* **Work task**
Every entry must appear in the answer exactly as it does here.

:::
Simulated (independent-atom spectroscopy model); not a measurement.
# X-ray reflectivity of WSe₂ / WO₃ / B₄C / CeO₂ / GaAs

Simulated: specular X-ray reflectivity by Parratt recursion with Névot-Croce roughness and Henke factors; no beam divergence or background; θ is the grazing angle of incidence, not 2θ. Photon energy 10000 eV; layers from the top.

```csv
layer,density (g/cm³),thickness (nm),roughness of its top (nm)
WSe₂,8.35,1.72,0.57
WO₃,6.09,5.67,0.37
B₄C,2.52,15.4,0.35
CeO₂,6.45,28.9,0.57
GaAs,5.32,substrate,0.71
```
:::

* **Answer area**
Simulated (independent-atom spectroscopy model); not a measurement.
# X-ray reflectivity of WSe₂ / WO₃ / B₄C / CeO₂ / GaAs

Simulated: specular X-ray reflectivity by Parratt recursion with Névot-Croce roughness and Henke factors; no beam divergence or background; θ is the grazing angle of incidence, not 2θ. Photon energy 10000 eV; layers from the top.

```csv
layer,density (g/cm³),thickness (nm),roughness of its top (nm)
WSe₂,8.35,1.72,0.57
WO₃,6.09,5.67,0.37
B₄C,2.52,15.4,0.35
CeO₂,6.45,28.9,0.57
GaAs,5.32,substrate,0.71
```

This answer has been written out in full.